* ASSIGNED TASK:
Please output, without any change, the lines of the material below from the very first through the one with "# alpha quartz: the".

* DATA EXCERPTS:
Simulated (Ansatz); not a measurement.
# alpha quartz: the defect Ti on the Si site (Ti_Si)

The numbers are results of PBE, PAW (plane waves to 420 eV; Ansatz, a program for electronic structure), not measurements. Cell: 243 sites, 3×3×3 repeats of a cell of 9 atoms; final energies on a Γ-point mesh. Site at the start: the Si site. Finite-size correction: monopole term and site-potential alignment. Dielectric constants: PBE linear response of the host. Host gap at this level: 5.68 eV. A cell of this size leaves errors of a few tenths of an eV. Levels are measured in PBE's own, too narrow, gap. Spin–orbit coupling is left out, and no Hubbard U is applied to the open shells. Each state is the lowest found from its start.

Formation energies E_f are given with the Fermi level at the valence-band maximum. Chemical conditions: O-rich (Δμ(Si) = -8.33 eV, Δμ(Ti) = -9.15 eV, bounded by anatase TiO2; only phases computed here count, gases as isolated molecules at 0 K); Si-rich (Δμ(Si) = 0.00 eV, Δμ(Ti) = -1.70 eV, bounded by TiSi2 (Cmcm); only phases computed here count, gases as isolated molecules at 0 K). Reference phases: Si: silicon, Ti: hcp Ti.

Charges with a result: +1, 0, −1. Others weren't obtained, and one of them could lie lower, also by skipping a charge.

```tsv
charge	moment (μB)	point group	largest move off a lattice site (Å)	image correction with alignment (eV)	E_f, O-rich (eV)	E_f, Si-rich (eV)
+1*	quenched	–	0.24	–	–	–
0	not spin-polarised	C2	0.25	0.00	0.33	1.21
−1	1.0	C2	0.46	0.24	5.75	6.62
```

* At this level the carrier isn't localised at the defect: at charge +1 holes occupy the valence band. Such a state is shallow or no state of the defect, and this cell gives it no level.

* TASK ANSWER:
Simulated (Ansatz); not a measurement.
# alpha quartz: the defect Ti on the Si site (Ti_Si)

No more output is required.